* * * * * * *

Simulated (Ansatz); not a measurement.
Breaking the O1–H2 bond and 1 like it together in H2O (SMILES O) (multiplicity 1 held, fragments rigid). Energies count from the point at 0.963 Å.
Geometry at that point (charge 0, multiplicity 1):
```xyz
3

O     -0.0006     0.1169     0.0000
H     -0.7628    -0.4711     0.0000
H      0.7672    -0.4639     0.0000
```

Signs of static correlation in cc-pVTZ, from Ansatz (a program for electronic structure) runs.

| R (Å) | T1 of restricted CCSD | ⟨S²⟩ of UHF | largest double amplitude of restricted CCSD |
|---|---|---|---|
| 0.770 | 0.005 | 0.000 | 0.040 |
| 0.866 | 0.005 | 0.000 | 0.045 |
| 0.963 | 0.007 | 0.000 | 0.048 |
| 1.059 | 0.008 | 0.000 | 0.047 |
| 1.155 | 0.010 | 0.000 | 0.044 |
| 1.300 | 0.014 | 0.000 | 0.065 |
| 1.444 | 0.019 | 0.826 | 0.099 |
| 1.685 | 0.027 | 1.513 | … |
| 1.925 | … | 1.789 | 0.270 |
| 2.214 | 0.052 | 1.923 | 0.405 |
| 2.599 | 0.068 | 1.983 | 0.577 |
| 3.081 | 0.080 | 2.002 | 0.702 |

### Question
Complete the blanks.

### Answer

* * * * * * *

Print exactly the lines above, between the one holding "0.000 | 0.044 |" and the one holding "Complete the blanks.", inclusive, and nothing besides.

Answer space.
| 1.155 | 0.010 | 0.000 | 0.044 |
| 1.300 | 0.014 | 0.000 | 0.065 |
| 1.444 | 0.019 | 0.826 | 0.099 |
| 1.685 | 0.027 | 1.513 | … |
| 1.925 | … | 1.789 | 0.270 |
| 2.214 | 0.052 | 1.923 | 0.405 |
| 2.599 | 0.068 | 1.983 | 0.577 |
| 3.081 | 0.080 | 2.002 | 0.702 |

### Question
Complete the blanks.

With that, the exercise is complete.